▶ **BRIEF**:
Restate exactly the lines from the top of the listing below to the line containing "A single-stage vapour-compression"; the remaining lines are not wanted.

--------------------------------
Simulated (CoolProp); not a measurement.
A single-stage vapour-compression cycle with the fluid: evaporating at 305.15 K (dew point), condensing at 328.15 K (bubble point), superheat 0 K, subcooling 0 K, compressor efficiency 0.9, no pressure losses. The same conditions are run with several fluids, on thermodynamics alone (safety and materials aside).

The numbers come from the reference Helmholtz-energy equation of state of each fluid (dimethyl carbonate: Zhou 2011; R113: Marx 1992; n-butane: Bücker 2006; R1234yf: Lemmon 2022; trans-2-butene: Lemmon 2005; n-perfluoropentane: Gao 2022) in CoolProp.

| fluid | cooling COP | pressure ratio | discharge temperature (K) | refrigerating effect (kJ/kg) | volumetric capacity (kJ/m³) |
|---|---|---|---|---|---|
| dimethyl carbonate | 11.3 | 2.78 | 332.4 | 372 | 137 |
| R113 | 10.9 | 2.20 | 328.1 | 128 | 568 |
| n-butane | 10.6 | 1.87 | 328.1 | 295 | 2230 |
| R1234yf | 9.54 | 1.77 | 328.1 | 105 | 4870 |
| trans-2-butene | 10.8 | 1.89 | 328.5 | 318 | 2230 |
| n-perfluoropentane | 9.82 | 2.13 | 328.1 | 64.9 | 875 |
--------------------------------

▶ **PROBLEM SOLUTION**:
Simulated (CoolProp); not a measurement.
A single-stage vapour-compression cycle with the fluid: evaporating at 305.15 K (dew point), condensing at 328.15 K (bubble point), superheat 0 K, subcooling 0 K, compressor efficiency 0.9, no pressure losses. The same conditions are run with several fluids, on thermodynamics alone (safety and materials aside).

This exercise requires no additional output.